▸ **ACTIVITY**:
Until the line containing "The run warned: a" has been reproduced, keep reproducing each line of the material below exactly, starting with the first.

▸ **GIVEN DATA**:
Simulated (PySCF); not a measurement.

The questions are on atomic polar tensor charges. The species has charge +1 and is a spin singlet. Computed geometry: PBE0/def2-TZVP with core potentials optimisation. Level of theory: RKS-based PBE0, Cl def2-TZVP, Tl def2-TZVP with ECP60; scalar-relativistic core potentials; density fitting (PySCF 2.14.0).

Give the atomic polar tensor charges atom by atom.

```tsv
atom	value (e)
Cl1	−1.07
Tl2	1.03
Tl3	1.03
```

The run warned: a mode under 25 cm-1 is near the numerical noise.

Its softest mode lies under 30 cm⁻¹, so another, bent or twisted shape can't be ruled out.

▸ **RESPONSE**:
Simulated (PySCF); not a measurement.

The questions are on atomic polar tensor charges. The species has charge +1 and is a spin singlet. Computed geometry: PBE0/def2-TZVP with core potentials optimisation. Level of theory: RKS-based PBE0, Cl def2-TZVP, Tl def2-TZVP with ECP60; scalar-relativistic core potentials; density fitting (PySCF 2.14.0).

Give the atomic polar tensor charges atom by atom.

```tsv
atom	value (e)
Cl1	−1.07
Tl2	1.03
Tl3	1.03
```

The run warned: a mode under 25 cm-1 is near the numerical noise.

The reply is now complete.